## [Input data]
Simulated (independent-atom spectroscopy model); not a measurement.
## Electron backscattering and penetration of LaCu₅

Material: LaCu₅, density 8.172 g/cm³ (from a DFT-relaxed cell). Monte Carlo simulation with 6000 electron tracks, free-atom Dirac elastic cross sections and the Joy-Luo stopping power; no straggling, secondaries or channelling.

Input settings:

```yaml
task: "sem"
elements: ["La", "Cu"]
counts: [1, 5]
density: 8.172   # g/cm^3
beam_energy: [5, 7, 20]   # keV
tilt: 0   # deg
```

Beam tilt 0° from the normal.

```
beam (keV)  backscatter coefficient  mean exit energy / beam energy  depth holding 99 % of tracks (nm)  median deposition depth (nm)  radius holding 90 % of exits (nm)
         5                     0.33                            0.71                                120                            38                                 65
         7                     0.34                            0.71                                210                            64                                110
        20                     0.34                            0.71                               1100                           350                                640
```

## [Action item]
Give back the full listing above, exactly as it reads.

## [Exercise response]
Simulated (independent-atom spectroscopy model); not a measurement.
## Electron backscattering and penetration of LaCu₅

Material: LaCu₅, density 8.172 g/cm³ (from a DFT-relaxed cell). Monte Carlo simulation with 6000 electron tracks, free-atom Dirac elastic cross sections and the Joy-Luo stopping power; no straggling, secondaries or channelling.

Input settings:

```yaml
task: "sem"
elements: ["La", "Cu"]
counts: [1, 5]
density: 8.172   # g/cm^3
beam_energy: [5, 7, 20]   # keV
tilt: 0   # deg
```

Beam tilt 0° from the normal.

```
beam (keV)  backscatter coefficient  mean exit energy / beam energy  depth holding 99 % of tracks (nm)  median deposition depth (nm)  radius holding 90 % of exits (nm)
         5                     0.33                            0.71                                120                            38                                 65
         7                     0.34                            0.71                                210                            64                                110
        20                     0.34                            0.71                               1100                           350                                640
```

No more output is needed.